| WORK TASK |
Your answer should repeat the listing in full, with no line missing or altered.

-=-=-

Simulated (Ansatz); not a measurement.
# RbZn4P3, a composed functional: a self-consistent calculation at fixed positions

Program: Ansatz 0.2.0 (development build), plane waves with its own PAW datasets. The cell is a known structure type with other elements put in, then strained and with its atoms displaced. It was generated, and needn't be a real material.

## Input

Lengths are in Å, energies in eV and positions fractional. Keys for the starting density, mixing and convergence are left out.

-=-=-

| EXERCISE ANSWER |
Simulated (Ansatz); not a measurement.
# RbZn4P3, a composed functional: a self-consistent calculation at fixed positions

Program: Ansatz 0.2.0 (development build), plane waves with its own PAW datasets. The cell is a known structure type with other elements put in, then strained and with its atoms displaced. It was generated, and needn't be a real material.

## Input

Lengths are in Å, energies in eV and positions fractional. Keys for the starting density, mixing and convergence are left out.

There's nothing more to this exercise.